ASSIGNED TASK.
Your task is to transcribe, without alteration, the lines from the top of the material below through the line bearing "The start of", inclusive.

SUPPLIED INFORMATION.
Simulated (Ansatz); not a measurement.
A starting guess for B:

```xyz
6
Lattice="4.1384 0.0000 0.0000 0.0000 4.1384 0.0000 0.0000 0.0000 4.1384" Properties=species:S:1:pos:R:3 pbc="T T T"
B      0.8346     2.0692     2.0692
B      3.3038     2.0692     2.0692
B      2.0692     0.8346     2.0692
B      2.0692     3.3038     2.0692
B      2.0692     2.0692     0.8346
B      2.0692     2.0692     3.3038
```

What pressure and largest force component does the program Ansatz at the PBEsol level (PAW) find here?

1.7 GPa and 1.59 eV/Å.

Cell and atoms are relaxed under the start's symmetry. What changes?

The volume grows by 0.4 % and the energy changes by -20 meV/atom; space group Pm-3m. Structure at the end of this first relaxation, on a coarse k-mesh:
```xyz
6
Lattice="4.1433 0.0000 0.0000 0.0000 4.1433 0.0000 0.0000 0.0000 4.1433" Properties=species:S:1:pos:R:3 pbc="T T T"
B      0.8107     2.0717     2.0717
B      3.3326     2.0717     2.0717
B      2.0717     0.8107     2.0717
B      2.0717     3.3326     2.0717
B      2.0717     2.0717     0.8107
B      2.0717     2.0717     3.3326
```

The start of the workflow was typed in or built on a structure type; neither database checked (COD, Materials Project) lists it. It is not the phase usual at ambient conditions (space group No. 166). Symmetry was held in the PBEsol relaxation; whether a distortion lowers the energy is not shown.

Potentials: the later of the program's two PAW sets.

RESPONSE AREA.
Simulated (Ansatz); not a measurement.
A starting guess for B:

```xyz
6
Lattice="4.1384 0.0000 0.0000 0.0000 4.1384 0.0000 0.0000 0.0000 4.1384" Properties=species:S:1:pos:R:3 pbc="T T T"
B      0.8346     2.0692     2.0692
B      3.3038     2.0692     2.0692
B      2.0692     0.8346     2.0692
B      2.0692     3.3038     2.0692
B      2.0692     2.0692     0.8346
B      2.0692     2.0692     3.3038
```

What pressure and largest force component does the program Ansatz at the PBEsol level (PAW) find here?

1.7 GPa and 1.59 eV/Å.

Cell and atoms are relaxed under the start's symmetry. What changes?

The volume grows by 0.4 % and the energy changes by -20 meV/atom; space group Pm-3m. Structure at the end of this first relaxation, on a coarse k-mesh:
```xyz
6
Lattice="4.1433 0.0000 0.0000 0.0000 4.1433 0.0000 0.0000 0.0000 4.1433" Properties=species:S:1:pos:R:3 pbc="T T T"
B      0.8107     2.0717     2.0717
B      3.3326     2.0717     2.0717
B      2.0717     0.8107     2.0717
B      2.0717     3.3326     2.0717
B      2.0717     2.0717     0.8107
B      2.0717     2.0717     3.3326
```

The start of the workflow was typed in or built on a structure type; neither database checked (COD, Materials Project) lists it. It is not the phase usual at ambient conditions (space group No. 166). Symmetry was held in the PBEsol relaxation; whether a distortion lowers the energy is not shown.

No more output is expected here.